★ ★ ★ ★

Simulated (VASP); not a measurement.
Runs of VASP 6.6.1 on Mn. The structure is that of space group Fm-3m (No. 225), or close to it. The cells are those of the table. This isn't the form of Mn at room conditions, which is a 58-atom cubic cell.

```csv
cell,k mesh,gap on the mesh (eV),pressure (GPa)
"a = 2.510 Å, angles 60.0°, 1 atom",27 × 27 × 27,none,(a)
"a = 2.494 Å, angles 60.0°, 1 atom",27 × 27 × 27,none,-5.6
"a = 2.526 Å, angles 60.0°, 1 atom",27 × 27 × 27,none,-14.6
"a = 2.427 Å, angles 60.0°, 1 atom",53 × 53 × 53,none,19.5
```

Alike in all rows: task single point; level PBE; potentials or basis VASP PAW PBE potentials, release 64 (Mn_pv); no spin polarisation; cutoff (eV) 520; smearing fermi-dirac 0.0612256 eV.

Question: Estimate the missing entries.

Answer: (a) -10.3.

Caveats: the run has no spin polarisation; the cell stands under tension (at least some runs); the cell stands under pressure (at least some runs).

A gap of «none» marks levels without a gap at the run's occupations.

★ ★ ★ ★

== WORK ITEM ==
Print, unaltered, every line from the beginning of the material down to the line with "Caveats: the run".

== RESPONSE ==
Simulated (VASP); not a measurement.
Runs of VASP 6.6.1 on Mn. The structure is that of space group Fm-3m (No. 225), or close to it. The cells are those of the table. This isn't the form of Mn at room conditions, which is a 58-atom cubic cell.

```csv
cell,k mesh,gap on the mesh (eV),pressure (GPa)
"a = 2.510 Å, angles 60.0°, 1 atom",27 × 27 × 27,none,(a)
"a = 2.494 Å, angles 60.0°, 1 atom",27 × 27 × 27,none,-5.6
"a = 2.526 Å, angles 60.0°, 1 atom",27 × 27 × 27,none,-14.6
"a = 2.427 Å, angles 60.0°, 1 atom",53 × 53 × 53,none,19.5
```

Alike in all rows: task single point; level PBE; potentials or basis VASP PAW PBE potentials, release 64 (Mn_pv); no spin polarisation; cutoff (eV) 520; smearing fermi-dirac 0.0612256 eV.

Question: Estimate the missing entries.

Answer: (a) -10.3.

Caveats: the run has no spin polarisation; the cell stands under tension (at least some runs); the cell stands under pressure (at least some runs).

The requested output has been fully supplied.